## [ACTION ITEM]
Exactly the lines below from the one with "[Logs are printed" up to and including the one with "[Hosts, paths, dates, database" make up the answer, with nothing else added.

## [DATASET CONTENT]
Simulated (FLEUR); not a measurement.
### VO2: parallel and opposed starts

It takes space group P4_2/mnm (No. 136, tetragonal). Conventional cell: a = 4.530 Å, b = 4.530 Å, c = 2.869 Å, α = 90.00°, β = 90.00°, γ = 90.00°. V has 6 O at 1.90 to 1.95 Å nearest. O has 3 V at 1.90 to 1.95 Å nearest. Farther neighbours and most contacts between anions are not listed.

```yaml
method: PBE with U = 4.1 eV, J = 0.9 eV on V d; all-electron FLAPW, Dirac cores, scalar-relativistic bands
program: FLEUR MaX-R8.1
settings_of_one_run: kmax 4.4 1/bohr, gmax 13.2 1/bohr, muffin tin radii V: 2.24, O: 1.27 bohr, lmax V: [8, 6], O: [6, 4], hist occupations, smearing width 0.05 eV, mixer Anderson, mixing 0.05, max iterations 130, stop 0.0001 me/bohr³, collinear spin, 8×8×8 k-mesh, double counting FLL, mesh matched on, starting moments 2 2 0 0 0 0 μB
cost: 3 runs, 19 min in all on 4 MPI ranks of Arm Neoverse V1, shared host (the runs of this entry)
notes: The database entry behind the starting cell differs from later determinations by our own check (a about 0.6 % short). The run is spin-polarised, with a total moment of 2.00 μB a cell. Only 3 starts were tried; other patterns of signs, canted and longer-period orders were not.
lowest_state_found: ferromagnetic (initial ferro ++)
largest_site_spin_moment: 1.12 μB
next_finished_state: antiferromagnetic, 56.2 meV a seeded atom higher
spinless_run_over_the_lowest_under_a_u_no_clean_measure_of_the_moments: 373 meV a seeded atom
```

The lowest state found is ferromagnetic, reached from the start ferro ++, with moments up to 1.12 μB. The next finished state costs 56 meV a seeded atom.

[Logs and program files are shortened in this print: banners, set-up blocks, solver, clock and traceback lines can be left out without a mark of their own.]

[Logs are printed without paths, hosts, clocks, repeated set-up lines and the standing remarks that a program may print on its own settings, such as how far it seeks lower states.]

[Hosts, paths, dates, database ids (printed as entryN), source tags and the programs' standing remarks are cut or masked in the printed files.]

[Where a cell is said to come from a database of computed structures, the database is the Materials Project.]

## [TASK SOLUTION]
[Logs are printed without paths, hosts, clocks, repeated set-up lines and the standing remarks that a program may print on its own settings, such as how far it seeks lower states.]

[Hosts, paths, dates, database ids (printed as entryN), source tags and the programs' standing remarks are cut or masked in the printed files.]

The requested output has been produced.